■ ASSIGNMENT
If a line comes after the one containing "Geometry: GFN2-xTB.", leave it out; copy every line before it, and that line too, exactly as written, starting from the first line of the entries.

■ SUPPLIED ENTRIES
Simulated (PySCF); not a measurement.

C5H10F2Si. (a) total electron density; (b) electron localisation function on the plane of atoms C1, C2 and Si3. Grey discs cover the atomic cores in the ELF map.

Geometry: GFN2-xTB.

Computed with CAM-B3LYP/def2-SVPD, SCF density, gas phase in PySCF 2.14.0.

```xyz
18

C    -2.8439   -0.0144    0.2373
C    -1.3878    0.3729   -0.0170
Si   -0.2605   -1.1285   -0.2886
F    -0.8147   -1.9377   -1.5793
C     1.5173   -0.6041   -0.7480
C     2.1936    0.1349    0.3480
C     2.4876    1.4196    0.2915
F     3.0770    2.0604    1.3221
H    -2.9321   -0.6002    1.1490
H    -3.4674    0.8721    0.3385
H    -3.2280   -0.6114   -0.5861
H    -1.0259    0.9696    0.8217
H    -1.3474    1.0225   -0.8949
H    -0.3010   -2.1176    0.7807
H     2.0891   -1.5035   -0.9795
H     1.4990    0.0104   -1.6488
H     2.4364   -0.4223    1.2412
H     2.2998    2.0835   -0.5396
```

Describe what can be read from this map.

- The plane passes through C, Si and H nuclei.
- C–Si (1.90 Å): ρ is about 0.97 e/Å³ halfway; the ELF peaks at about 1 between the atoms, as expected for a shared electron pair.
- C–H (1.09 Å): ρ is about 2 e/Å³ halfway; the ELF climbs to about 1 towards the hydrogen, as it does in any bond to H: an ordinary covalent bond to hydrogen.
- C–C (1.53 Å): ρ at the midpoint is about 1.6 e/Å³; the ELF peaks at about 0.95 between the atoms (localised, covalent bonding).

■ TASK RESULT
Simulated (PySCF); not a measurement.

C5H10F2Si. (a) total electron density; (b) electron localisation function on the plane of atoms C1, C2 and Si3. Grey discs cover the atomic cores in the ELF map.

Geometry: GFN2-xTB.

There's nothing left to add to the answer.